__Required action__. The full set of records must be returned exactly, character for character.

__Data records__.
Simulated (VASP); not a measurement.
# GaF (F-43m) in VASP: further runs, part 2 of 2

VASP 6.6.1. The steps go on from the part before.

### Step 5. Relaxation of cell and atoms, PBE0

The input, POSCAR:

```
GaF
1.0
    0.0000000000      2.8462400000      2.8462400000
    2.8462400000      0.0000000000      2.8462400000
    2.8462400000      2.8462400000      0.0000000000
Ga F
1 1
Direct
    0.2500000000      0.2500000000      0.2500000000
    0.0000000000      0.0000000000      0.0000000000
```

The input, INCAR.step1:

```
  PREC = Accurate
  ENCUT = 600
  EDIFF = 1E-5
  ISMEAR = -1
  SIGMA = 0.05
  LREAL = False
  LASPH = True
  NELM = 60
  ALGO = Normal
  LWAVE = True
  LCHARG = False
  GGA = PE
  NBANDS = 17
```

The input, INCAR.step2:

__Task result__.
Simulated (VASP); not a measurement.
# GaF (F-43m) in VASP: further runs, part 2 of 2

VASP 6.6.1. The steps go on from the part before.

### Step 5. Relaxation of cell and atoms, PBE0

The input, POSCAR:

```
GaF
1.0
    0.0000000000      2.8462400000      2.8462400000
    2.8462400000      0.0000000000      2.8462400000
    2.8462400000      2.8462400000      0.0000000000
Ga F
1 1
Direct
    0.2500000000      0.2500000000      0.2500000000
    0.0000000000      0.0000000000      0.0000000000
```

The input, INCAR.step1:

```
  PREC = Accurate
  ENCUT = 600
  EDIFF = 1E-5
  ISMEAR = -1
  SIGMA = 0.05
  LREAL = False
  LASPH = True
  NELM = 60
  ALGO = Normal
  LWAVE = True
  LCHARG = False
  GGA = PE
  NBANDS = 17
```

The input, INCAR.step2:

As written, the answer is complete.